→ DATASET RECORDS
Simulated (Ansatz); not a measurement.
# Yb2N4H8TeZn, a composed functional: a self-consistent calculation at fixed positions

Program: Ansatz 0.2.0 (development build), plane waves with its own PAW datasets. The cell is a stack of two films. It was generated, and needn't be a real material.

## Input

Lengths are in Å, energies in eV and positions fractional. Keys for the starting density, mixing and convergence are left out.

→ REQUIRED ACTION
Nothing in the entries should be skipped. Output them all exactly.

→ TASK RESPONSE
Simulated (Ansatz); not a measurement.
# Yb2N4H8TeZn, a composed functional: a self-consistent calculation at fixed positions

Program: Ansatz 0.2.0 (development build), plane waves with its own PAW datasets. The cell is a stack of two films. It was generated, and needn't be a real material.

## Input

Lengths are in Å, energies in eV and positions fractional. Keys for the starting density, mixing and convergence are left out.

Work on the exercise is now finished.